▶ _Data shown_
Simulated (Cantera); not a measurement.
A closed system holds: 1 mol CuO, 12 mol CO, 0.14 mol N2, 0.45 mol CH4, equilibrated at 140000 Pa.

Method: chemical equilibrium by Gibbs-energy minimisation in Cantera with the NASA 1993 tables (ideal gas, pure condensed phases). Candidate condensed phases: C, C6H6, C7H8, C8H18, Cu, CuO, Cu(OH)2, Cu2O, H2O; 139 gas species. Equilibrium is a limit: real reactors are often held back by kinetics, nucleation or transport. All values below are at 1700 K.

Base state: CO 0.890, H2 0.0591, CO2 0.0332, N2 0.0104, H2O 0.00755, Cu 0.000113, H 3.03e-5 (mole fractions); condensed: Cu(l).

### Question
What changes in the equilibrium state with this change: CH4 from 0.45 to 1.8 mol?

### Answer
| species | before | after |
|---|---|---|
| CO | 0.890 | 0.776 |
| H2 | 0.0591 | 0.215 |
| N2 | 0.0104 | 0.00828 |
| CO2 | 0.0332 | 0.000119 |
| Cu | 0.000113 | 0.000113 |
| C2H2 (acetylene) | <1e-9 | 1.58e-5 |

▶ _Required action_
Reproduce only the lines above spanning from the line containing "### Question" through the line containing "0.000113 | 0.000113 |", word for word.

▶ _Exercise output_
### Question
What changes in the equilibrium state with this change: CH4 from 0.45 to 1.8 mol?

### Answer
| species | before | after |
|---|---|---|
| CO | 0.890 | 0.776 |
| H2 | 0.0591 | 0.215 |
| N2 | 0.0104 | 0.00828 |
| CO2 | 0.0332 | 0.000119 |
| Cu | 0.000113 | 0.000113 |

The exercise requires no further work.